▶ **Exercise**: Keeping every line intact, repeat the data word for word.

[Start of section]
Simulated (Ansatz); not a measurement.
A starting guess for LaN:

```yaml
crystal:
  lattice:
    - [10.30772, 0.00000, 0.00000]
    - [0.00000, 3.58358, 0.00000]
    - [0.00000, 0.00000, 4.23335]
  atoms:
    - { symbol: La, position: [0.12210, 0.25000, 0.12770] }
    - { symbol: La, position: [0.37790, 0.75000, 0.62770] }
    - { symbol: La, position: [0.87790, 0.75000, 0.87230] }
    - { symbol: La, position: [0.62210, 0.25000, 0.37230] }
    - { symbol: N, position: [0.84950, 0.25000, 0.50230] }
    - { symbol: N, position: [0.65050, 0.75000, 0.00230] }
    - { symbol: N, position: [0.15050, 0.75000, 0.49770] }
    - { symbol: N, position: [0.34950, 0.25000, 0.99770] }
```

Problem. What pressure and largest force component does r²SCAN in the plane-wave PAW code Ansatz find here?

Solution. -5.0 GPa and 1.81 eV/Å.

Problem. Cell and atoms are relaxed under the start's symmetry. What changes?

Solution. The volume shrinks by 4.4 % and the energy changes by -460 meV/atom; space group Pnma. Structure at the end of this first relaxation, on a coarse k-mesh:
[End of section]

▶ **Exercise output**:
Simulated (Ansatz); not a measurement.
A starting guess for LaN:

```yaml
crystal:
  lattice:
    - [10.30772, 0.00000, 0.00000]
    - [0.00000, 3.58358, 0.00000]
    - [0.00000, 0.00000, 4.23335]
  atoms:
    - { symbol: La, position: [0.12210, 0.25000, 0.12770] }
    - { symbol: La, position: [0.37790, 0.75000, 0.62770] }
    - { symbol: La, position: [0.87790, 0.75000, 0.87230] }
    - { symbol: La, position: [0.62210, 0.25000, 0.37230] }
    - { symbol: N, position: [0.84950, 0.25000, 0.50230] }
    - { symbol: N, position: [0.65050, 0.75000, 0.00230] }
    - { symbol: N, position: [0.15050, 0.75000, 0.49770] }
    - { symbol: N, position: [0.34950, 0.25000, 0.99770] }
```

Problem. What pressure and largest force component does r²SCAN in the plane-wave PAW code Ansatz find here?

Solution. -5.0 GPa and 1.81 eV/Å.

Problem. Cell and atoms are relaxed under the start's symmetry. What changes?

Solution. The volume shrinks by 4.4 % and the energy changes by -460 meV/atom; space group Pnma. Structure at the end of this first relaxation, on a coarse k-mesh:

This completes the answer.